•••

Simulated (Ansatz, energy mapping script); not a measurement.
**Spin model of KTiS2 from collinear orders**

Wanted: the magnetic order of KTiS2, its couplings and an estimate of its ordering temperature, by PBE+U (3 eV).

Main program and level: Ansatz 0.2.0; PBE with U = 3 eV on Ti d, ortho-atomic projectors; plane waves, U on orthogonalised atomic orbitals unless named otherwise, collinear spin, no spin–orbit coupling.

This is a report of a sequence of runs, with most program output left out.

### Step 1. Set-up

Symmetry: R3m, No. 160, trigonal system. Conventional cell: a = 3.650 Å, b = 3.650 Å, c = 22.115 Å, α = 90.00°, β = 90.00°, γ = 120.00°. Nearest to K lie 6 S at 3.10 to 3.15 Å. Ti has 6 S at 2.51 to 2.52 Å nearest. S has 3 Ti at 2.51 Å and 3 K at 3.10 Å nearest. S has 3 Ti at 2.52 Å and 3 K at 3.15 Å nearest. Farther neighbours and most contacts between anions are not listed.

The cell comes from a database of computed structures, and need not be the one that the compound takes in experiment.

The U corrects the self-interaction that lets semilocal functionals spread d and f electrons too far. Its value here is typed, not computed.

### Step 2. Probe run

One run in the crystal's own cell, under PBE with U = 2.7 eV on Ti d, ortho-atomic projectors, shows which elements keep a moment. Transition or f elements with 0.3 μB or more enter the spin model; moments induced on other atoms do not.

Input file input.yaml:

•••

All the lines of the material above must be given again exactly.

▸ **EXERCISE RESPONSE**:
Simulated (Ansatz, energy mapping script); not a measurement.
**Spin model of KTiS2 from collinear orders**

Wanted: the magnetic order of KTiS2, its couplings and an estimate of its ordering temperature, by PBE+U (3 eV).

Main program and level: Ansatz 0.2.0; PBE with U = 3 eV on Ti d, ortho-atomic projectors; plane waves, U on orthogonalised atomic orbitals unless named otherwise, collinear spin, no spin–orbit coupling.

This is a report of a sequence of runs, with most program output left out.

### Step 1. Set-up

Symmetry: R3m, No. 160, trigonal system. Conventional cell: a = 3.650 Å, b = 3.650 Å, c = 22.115 Å, α = 90.00°, β = 90.00°, γ = 120.00°. Nearest to K lie 6 S at 3.10 to 3.15 Å. Ti has 6 S at 2.51 to 2.52 Å nearest. S has 3 Ti at 2.51 Å and 3 K at 3.10 Å nearest. S has 3 Ti at 2.52 Å and 3 K at 3.15 Å nearest. Farther neighbours and most contacts between anions are not listed.

The cell comes from a database of computed structures, and need not be the one that the compound takes in experiment.

The U corrects the self-interaction that lets semilocal functionals spread d and f electrons too far. Its value here is typed, not computed.

### Step 2. Probe run

One run in the crystal's own cell, under PBE with U = 2.7 eV on Ti d, ortho-atomic projectors, shows which elements keep a moment. Transition or f elements with 0.3 μB or more enter the spin model; moments induced on other atoms do not.

Input file input.yaml:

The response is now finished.